Required action
Starting at the first line of the data below, write out each line exactly until you reach the line containing "Still holding for", and include that line too.

Extracted records
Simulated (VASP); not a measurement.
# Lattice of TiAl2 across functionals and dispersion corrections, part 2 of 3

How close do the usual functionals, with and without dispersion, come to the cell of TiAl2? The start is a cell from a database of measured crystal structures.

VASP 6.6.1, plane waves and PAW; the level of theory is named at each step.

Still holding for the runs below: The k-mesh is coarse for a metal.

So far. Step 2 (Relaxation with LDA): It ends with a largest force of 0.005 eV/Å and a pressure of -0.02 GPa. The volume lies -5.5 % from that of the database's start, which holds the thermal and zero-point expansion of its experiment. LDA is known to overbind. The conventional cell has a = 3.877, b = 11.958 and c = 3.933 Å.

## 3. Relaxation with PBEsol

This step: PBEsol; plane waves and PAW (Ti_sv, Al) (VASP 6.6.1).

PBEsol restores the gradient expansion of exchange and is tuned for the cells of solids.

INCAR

Answer section
Simulated (VASP); not a measurement.
# Lattice of TiAl2 across functionals and dispersion corrections, part 2 of 3

How close do the usual functionals, with and without dispersion, come to the cell of TiAl2? The start is a cell from a database of measured crystal structures.

VASP 6.6.1, plane waves and PAW; the level of theory is named at each step.

Still holding for the runs below: The k-mesh is coarse for a metal.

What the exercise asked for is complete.